**Record set:**
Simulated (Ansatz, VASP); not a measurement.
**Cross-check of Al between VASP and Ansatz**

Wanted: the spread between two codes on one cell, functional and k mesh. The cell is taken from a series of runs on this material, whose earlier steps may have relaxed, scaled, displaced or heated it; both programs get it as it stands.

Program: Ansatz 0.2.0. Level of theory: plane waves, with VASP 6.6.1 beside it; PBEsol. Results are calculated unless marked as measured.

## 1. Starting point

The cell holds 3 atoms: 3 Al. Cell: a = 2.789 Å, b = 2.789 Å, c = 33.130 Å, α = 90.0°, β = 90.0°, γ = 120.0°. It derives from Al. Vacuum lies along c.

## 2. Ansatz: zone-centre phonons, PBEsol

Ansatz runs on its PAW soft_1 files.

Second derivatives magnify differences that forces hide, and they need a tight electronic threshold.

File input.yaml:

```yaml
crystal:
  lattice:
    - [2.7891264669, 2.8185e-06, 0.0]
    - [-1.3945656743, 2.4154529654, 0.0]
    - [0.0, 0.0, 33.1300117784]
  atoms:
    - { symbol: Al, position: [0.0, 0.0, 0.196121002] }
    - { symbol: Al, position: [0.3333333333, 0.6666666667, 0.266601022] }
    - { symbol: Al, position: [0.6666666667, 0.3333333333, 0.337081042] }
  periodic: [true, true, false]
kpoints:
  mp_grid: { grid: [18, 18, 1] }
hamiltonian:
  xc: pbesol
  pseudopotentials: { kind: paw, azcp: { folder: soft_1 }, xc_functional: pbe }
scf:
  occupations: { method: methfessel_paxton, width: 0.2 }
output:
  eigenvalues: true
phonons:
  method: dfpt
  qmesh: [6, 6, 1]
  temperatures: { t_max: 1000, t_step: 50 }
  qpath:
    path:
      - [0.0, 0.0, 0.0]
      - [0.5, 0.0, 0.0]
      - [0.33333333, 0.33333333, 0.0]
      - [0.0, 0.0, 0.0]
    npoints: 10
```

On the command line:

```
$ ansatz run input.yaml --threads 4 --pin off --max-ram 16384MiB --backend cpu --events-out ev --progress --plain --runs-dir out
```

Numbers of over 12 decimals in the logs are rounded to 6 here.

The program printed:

**Work task:**
For this exercise, output exactly the lines above from the line with "Ansatz runs on its PAW soft_1 files." to the line with "Numbers of over", counting both, and leave out the rest.

**Solution:**
Ansatz runs on its PAW soft_1 files.

Second derivatives magnify differences that forces hide, and they need a tight electronic threshold.

File input.yaml:

```yaml
crystal:
  lattice:
    - [2.7891264669, 2.8185e-06, 0.0]
    - [-1.3945656743, 2.4154529654, 0.0]
    - [0.0, 0.0, 33.1300117784]
  atoms:
    - { symbol: Al, position: [0.0, 0.0, 0.196121002] }
    - { symbol: Al, position: [0.3333333333, 0.6666666667, 0.266601022] }
    - { symbol: Al, position: [0.6666666667, 0.3333333333, 0.337081042] }
  periodic: [true, true, false]
kpoints:
  mp_grid: { grid: [18, 18, 1] }
hamiltonian:
  xc: pbesol
  pseudopotentials: { kind: paw, azcp: { folder: soft_1 }, xc_functional: pbe }
scf:
  occupations: { method: methfessel_paxton, width: 0.2 }
output:
  eigenvalues: true
phonons:
  method: dfpt
  qmesh: [6, 6, 1]
  temperatures: { t_max: 1000, t_step: 50 }
  qpath:
    path:
      - [0.0, 0.0, 0.0]
      - [0.5, 0.0, 0.0]
      - [0.33333333, 0.33333333, 0.0]
      - [0.0, 0.0, 0.0]
    npoints: 10
```

On the command line:

```
$ ansatz run input.yaml --threads 4 --pin off --max-ram 16384MiB --backend cpu --events-out ev --progress --plain --runs-dir out
```

Numbers of over 12 decimals in the logs are rounded to 6 here.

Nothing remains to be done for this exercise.